•••••

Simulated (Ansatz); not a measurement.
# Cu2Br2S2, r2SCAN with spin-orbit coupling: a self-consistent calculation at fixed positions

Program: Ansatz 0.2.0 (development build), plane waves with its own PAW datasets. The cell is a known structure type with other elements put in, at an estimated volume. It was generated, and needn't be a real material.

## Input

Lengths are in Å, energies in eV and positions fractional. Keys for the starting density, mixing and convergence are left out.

•••••

## [Task item]
Exactly as written above, please repeat the entries.

## [Answer area]
Simulated (Ansatz); not a measurement.
# Cu2Br2S2, r2SCAN with spin-orbit coupling: a self-consistent calculation at fixed positions

Program: Ansatz 0.2.0 (development build), plane waves with its own PAW datasets. The cell is a known structure type with other elements put in, at an estimated volume. It was generated, and needn't be a real material.

## Input

Lengths are in Å, energies in eV and positions fractional. Keys for the starting density, mixing and convergence are left out.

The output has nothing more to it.